- _Brief_
Below is a listing. Set down exactly the lines from the one containing "length in Python**" through the one containing "## (1) The system", both ends included, and leave out the rest.

== Segment start ==
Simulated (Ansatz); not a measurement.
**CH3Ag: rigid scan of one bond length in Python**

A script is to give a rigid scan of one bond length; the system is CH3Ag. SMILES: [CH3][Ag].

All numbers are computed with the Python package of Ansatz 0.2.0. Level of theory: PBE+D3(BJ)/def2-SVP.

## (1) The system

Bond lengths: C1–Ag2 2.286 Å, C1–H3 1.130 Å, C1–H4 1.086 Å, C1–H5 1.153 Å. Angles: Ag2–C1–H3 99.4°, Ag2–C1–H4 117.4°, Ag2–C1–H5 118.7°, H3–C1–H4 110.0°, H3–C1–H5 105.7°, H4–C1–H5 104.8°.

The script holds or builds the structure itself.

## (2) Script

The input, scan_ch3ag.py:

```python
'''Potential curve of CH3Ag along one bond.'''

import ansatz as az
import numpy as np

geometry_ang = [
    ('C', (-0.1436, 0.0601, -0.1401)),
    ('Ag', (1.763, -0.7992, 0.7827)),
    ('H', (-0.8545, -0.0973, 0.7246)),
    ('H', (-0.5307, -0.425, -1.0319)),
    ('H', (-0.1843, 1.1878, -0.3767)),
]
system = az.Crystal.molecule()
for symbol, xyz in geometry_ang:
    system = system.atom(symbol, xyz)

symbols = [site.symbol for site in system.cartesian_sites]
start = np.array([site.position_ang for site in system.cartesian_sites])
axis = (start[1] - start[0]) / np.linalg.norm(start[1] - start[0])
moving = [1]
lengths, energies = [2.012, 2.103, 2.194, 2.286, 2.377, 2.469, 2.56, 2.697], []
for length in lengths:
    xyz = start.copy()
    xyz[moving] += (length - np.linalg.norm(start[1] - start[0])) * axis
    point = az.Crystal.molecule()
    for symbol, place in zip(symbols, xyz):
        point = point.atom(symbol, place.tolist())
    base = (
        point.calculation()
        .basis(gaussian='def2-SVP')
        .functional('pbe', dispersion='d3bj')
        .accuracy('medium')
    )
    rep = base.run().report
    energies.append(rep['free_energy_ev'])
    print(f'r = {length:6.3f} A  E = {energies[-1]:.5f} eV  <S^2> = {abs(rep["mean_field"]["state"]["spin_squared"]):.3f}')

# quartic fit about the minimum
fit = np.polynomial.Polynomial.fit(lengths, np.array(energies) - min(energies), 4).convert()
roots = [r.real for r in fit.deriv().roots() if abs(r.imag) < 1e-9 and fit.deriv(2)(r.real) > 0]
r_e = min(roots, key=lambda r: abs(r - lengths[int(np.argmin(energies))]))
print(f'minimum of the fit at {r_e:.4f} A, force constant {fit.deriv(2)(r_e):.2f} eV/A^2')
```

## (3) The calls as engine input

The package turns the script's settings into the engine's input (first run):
== Segment end ==

- _Answer box_
**CH3Ag: rigid scan of one bond length in Python**

A script is to give a rigid scan of one bond length; the system is CH3Ag. SMILES: [CH3][Ag].

All numbers are computed with the Python package of Ansatz 0.2.0. Level of theory: PBE+D3(BJ)/def2-SVP.

## (1) The system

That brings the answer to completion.